Data for analysis:
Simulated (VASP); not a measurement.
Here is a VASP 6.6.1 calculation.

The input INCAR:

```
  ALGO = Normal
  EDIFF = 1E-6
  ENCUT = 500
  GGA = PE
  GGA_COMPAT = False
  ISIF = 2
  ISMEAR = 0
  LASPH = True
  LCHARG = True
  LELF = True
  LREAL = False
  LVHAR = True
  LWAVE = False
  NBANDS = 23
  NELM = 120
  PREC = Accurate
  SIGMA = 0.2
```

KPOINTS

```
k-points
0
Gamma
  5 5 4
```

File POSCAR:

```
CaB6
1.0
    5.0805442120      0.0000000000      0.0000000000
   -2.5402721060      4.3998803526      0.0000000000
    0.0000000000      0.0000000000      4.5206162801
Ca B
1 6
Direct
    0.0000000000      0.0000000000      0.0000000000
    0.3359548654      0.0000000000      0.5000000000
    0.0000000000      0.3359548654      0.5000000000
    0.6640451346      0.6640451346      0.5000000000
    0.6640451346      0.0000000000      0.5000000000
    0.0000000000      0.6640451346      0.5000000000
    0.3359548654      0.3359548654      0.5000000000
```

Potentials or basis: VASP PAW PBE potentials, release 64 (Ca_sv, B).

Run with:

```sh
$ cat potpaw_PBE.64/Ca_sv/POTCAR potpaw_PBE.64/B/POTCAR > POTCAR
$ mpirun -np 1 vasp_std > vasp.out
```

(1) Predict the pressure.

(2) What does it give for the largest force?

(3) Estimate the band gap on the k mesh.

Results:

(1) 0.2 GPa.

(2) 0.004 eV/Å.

Exercise: Without changing anything, repeat the whole listing.

Exercise response:
Simulated (VASP); not a measurement.
Here is a VASP 6.6.1 calculation.

The input INCAR:

```
  ALGO = Normal
  EDIFF = 1E-6
  ENCUT = 500
  GGA = PE
  GGA_COMPAT = False
  ISIF = 2
  ISMEAR = 0
  LASPH = True
  LCHARG = True
  LELF = True
  LREAL = False
  LVHAR = True
  LWAVE = False
  NBANDS = 23
  NELM = 120
  PREC = Accurate
  SIGMA = 0.2
```

KPOINTS

```
k-points
0
Gamma
  5 5 4
```

File POSCAR:

```
CaB6
1.0
    5.0805442120      0.0000000000      0.0000000000
   -2.5402721060      4.3998803526      0.0000000000
    0.0000000000      0.0000000000      4.5206162801
Ca B
1 6
Direct
    0.0000000000      0.0000000000      0.0000000000
    0.3359548654      0.0000000000      0.5000000000
    0.0000000000      0.3359548654      0.5000000000
    0.6640451346      0.6640451346      0.5000000000
    0.6640451346      0.0000000000      0.5000000000
    0.0000000000      0.6640451346      0.5000000000
    0.3359548654      0.3359548654      0.5000000000
```

Potentials or basis: VASP PAW PBE potentials, release 64 (Ca_sv, B).

Run with:

```sh
$ cat potpaw_PBE.64/Ca_sv/POTCAR potpaw_PBE.64/B/POTCAR > POTCAR
$ mpirun -np 1 vasp_std > vasp.out
```

(1) Predict the pressure.

(2) What does it give for the largest force?

(3) Estimate the band gap on the k mesh.

Results:

(1) 0.2 GPa.

(2) 0.004 eV/Å.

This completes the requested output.